- _WORK ITEM_
The answer must consist only of the lines from the line with "A ladder of" to the line with "-1.75 | +0.83 | 4.2 s |", both included, exactly as they stand below.

···

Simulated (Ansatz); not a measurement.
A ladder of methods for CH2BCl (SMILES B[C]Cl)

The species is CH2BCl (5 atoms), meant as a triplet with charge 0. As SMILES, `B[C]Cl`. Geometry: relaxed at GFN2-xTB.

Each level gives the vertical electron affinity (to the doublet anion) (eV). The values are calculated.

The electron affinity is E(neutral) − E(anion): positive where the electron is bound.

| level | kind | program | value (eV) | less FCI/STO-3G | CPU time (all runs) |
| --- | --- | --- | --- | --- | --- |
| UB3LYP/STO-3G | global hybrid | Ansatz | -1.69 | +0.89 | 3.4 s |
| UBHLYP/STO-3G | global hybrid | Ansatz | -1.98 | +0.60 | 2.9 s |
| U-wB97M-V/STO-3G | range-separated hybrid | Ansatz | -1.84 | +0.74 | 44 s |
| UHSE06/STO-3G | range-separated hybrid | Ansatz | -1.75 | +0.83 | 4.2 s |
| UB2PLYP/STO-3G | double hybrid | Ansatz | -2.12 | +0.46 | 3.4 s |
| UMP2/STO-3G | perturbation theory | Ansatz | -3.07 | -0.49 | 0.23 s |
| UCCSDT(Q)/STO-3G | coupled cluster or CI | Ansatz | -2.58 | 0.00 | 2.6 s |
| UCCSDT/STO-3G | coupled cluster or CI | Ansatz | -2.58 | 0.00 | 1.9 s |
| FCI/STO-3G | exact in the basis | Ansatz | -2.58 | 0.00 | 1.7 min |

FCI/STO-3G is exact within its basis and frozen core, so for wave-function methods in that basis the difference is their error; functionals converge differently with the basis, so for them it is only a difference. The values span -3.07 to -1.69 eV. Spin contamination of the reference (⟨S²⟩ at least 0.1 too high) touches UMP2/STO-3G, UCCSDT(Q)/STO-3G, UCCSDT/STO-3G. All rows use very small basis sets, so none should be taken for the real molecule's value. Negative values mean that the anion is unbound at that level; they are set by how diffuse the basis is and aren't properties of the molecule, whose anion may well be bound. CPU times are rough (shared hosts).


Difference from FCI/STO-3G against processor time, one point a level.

···

- _WRITTEN RESPONSE_
A ladder of methods for CH2BCl (SMILES B[C]Cl)

The species is CH2BCl (5 atoms), meant as a triplet with charge 0. As SMILES, `B[C]Cl`. Geometry: relaxed at GFN2-xTB.

Each level gives the vertical electron affinity (to the doublet anion) (eV). The values are calculated.

The electron affinity is E(neutral) − E(anion): positive where the electron is bound.

| level | kind | program | value (eV) | less FCI/STO-3G | CPU time (all runs) |
| --- | --- | --- | --- | --- | --- |
| UB3LYP/STO-3G | global hybrid | Ansatz | -1.69 | +0.89 | 3.4 s |
| UBHLYP/STO-3G | global hybrid | Ansatz | -1.98 | +0.60 | 2.9 s |
| U-wB97M-V/STO-3G | range-separated hybrid | Ansatz | -1.84 | +0.74 | 44 s |
| UHSE06/STO-3G | range-separated hybrid | Ansatz | -1.75 | +0.83 | 4.2 s |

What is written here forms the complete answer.